Segment Start: EXTRACTED MATERIAL

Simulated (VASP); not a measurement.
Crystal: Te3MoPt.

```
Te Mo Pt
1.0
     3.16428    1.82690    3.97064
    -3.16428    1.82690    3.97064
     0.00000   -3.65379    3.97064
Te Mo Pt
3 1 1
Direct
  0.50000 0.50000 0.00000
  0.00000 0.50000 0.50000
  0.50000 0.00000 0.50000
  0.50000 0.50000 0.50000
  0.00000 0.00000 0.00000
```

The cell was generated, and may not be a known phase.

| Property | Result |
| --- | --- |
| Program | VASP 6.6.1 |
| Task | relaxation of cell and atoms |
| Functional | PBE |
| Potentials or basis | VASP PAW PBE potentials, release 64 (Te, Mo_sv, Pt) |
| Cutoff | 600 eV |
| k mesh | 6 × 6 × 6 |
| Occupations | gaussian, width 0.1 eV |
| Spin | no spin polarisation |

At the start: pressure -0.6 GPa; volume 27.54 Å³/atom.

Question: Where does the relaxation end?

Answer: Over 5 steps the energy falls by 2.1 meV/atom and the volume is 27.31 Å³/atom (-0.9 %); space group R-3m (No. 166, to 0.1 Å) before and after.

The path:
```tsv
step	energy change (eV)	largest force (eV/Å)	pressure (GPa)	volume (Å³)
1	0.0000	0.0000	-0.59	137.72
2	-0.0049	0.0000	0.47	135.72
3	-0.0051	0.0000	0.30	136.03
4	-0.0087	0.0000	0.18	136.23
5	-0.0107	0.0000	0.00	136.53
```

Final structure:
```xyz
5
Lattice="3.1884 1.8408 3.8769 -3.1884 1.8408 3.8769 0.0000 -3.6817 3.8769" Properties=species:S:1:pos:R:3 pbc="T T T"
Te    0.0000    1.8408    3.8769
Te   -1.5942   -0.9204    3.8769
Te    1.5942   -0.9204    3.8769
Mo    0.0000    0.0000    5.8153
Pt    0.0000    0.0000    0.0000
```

Segment End: EXTRACTED MATERIAL

## WORK TASK
An exact copy of the lines above between the line holding "and atoms |" and the line holding "Question: Where does the relaxation end?", inclusive, is the whole answer.

## EXERCISE ANSWER
| Task | relaxation of cell and atoms |
| Functional | PBE |
| Potentials or basis | VASP PAW PBE potentials, release 64 (Te, Mo_sv, Pt) |
| Cutoff | 600 eV |
| k mesh | 6 × 6 × 6 |
| Occupations | gaussian, width 0.1 eV |
| Spin | no spin polarisation |

At the start: pressure -0.6 GPa; volume 27.54 Å³/atom.

Question: Where does the relaxation end?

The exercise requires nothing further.